- [ASSIGNMENT] Go through the data line by line from the top, retyping each exactly, and end with the line that contains "Program: the Python".

- [DATA RECORDS]
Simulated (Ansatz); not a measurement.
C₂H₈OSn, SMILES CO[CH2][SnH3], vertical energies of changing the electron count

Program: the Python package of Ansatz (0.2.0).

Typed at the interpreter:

- [REPLY]
Simulated (Ansatz); not a measurement.
C₂H₈OSn, SMILES CO[CH2][SnH3], vertical energies of changing the electron count

Program: the Python package of Ansatz (0.2.0).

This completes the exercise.